····················

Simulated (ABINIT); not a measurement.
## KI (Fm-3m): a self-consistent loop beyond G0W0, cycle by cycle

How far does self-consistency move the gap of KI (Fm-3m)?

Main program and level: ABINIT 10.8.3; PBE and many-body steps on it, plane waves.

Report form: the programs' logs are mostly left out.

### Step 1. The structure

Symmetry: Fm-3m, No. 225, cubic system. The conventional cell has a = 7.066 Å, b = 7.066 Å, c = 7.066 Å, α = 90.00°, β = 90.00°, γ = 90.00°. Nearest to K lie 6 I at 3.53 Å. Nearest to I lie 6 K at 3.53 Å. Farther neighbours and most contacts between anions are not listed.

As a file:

····················

Please output the exact lines of the records above, beginning with the first and stopping after the line that holds "### Step 1. The structure", and nothing else.

Simulated (ABINIT); not a measurement.
## KI (Fm-3m): a self-consistent loop beyond G0W0, cycle by cycle

How far does self-consistency move the gap of KI (Fm-3m)?

Main program and level: ABINIT 10.8.3; PBE and many-body steps on it, plane waves.

Report form: the programs' logs are mostly left out.

### Step 1. The structure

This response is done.